Data for review:
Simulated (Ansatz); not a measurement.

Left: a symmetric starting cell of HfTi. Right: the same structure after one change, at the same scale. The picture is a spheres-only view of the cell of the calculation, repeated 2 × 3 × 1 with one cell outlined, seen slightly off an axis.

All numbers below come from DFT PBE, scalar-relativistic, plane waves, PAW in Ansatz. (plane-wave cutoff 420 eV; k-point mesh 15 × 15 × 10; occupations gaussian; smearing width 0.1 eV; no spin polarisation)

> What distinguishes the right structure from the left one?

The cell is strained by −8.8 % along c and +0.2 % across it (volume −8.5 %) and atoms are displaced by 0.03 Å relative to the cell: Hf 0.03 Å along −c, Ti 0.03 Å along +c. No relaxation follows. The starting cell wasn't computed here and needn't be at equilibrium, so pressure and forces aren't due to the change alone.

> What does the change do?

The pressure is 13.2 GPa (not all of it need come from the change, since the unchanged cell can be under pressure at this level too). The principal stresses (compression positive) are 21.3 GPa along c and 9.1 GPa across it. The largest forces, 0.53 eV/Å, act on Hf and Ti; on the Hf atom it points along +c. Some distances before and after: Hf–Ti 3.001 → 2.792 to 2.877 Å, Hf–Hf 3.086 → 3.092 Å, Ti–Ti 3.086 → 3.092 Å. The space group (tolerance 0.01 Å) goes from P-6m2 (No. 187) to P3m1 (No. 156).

Work item:
Please output an exact copy of the lines above, from the opening line of the data down to the line that contains "the change do?".

Task result:
Simulated (Ansatz); not a measurement.

Left: a symmetric starting cell of HfTi. Right: the same structure after one change, at the same scale. The picture is a spheres-only view of the cell of the calculation, repeated 2 × 3 × 1 with one cell outlined, seen slightly off an axis.

All numbers below come from DFT PBE, scalar-relativistic, plane waves, PAW in Ansatz. (plane-wave cutoff 420 eV; k-point mesh 15 × 15 × 10; occupations gaussian; smearing width 0.1 eV; no spin polarisation)

> What distinguishes the right structure from the left one?

The cell is strained by −8.8 % along c and +0.2 % across it (volume −8.5 %) and atoms are displaced by 0.03 Å relative to the cell: Hf 0.03 Å along −c, Ti 0.03 Å along +c. No relaxation follows. The starting cell wasn't computed here and needn't be at equilibrium, so pressure and forces aren't due to the change alone.

> What does the change do?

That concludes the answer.